SUPPLIED ENTRIES:
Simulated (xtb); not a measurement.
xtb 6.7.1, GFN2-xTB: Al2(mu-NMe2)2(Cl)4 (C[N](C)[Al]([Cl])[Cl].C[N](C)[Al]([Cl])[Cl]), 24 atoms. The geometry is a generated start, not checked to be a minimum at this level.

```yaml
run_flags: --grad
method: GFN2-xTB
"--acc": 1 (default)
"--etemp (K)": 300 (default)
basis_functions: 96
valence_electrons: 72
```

EXERCISE:
Reproduce every entry above without a single alteration.

WRITTEN REPLY:
Simulated (xtb); not a measurement.
xtb 6.7.1, GFN2-xTB: Al2(mu-NMe2)2(Cl)4 (C[N](C)[Al]([Cl])[Cl].C[N](C)[Al]([Cl])[Cl]), 24 atoms. The geometry is a generated start, not checked to be a minimum at this level.

```yaml
run_flags: --grad
method: GFN2-xTB
"--acc": 1 (default)
"--etemp (K)": 300 (default)
basis_functions: 96
valence_electrons: 72
```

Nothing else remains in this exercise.